*Data listing*
Content starts
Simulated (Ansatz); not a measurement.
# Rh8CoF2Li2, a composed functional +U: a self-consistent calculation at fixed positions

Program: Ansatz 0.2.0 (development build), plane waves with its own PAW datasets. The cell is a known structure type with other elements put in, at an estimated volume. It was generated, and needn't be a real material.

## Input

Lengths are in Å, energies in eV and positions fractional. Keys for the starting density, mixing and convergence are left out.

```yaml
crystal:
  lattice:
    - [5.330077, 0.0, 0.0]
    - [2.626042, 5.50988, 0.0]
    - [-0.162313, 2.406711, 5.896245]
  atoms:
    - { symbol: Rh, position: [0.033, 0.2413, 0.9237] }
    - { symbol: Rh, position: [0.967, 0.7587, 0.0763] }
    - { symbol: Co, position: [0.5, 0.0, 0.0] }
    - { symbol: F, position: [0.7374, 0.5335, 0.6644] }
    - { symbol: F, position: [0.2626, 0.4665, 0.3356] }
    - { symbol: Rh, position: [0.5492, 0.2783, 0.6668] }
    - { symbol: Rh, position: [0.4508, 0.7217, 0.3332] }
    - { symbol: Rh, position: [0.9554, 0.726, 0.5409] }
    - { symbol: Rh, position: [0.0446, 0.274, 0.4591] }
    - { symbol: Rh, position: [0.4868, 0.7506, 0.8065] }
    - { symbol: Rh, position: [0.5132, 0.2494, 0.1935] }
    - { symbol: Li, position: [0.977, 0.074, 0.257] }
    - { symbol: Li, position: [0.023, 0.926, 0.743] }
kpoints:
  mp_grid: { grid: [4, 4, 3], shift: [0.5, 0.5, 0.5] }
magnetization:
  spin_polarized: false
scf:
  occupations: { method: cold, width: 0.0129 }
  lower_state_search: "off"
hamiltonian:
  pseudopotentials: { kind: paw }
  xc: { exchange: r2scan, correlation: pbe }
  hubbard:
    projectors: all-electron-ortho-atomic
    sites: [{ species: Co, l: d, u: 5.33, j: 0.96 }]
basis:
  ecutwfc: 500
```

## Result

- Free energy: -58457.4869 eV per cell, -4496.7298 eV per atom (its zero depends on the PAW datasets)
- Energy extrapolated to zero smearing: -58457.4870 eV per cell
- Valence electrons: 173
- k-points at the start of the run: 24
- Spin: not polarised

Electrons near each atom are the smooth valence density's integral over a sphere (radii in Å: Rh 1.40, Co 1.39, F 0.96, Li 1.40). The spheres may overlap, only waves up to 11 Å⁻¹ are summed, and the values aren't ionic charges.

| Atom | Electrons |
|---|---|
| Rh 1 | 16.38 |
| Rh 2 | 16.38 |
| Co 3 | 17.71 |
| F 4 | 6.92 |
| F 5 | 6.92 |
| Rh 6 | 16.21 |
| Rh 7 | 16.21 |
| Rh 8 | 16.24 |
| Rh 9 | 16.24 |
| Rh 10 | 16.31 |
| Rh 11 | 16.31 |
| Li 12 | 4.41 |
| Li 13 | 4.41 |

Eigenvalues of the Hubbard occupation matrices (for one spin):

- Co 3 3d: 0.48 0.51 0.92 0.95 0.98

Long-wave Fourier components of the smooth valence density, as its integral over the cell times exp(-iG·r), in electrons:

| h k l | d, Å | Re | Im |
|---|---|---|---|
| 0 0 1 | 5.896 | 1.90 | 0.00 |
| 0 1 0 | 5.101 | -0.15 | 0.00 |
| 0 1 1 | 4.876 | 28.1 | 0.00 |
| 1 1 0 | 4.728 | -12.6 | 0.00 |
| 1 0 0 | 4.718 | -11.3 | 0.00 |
Content ends

Would you retype the lines above from the one with "6 | 16.21 |" down to the one with "-12.6 | 0.00 |", word for word, both ends included and no other lines?

| Rh 6 | 16.21 |
| Rh 7 | 16.21 |
| Rh 8 | 16.24 |
| Rh 9 | 16.24 |
| Rh 10 | 16.31 |
| Rh 11 | 16.31 |
| Li 12 | 4.41 |
| Li 13 | 4.41 |

Eigenvalues of the Hubbard occupation matrices (for one spin):

- Co 3 3d: 0.48 0.51 0.92 0.95 0.98

Long-wave Fourier components of the smooth valence density, as its integral over the cell times exp(-iG·r), in electrons:

| h k l | d, Å | Re | Im |
|---|---|---|---|
| 0 0 1 | 5.896 | 1.90 | 0.00 |
| 0 1 0 | 5.101 | -0.15 | 0.00 |
| 0 1 1 | 4.876 | 28.1 | 0.00 |
| 1 1 0 | 4.728 | -12.6 | 0.00 |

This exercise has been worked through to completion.